============================================================

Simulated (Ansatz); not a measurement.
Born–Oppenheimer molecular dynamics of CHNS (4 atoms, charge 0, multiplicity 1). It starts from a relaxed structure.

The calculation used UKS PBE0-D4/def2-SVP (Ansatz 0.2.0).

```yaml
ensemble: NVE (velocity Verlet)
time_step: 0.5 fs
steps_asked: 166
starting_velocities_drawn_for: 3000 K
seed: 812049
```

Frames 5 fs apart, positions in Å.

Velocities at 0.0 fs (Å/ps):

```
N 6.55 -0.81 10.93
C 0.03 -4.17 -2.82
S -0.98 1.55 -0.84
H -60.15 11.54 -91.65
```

============================================================

Task item:
Each line from the top of the data, up to and including the line that contains "Frames 5 fs apart, positions in Å.", should be set down exactly.

Result:
Simulated (Ansatz); not a measurement.
Born–Oppenheimer molecular dynamics of CHNS (4 atoms, charge 0, multiplicity 1). It starts from a relaxed structure.

The calculation used UKS PBE0-D4/def2-SVP (Ansatz 0.2.0).

```yaml
ensemble: NVE (velocity Verlet)
time_step: 0.5 fs
steps_asked: 166
starting_velocities_drawn_for: 3000 K
seed: 812049
```

Frames 5 fs apart, positions in Å.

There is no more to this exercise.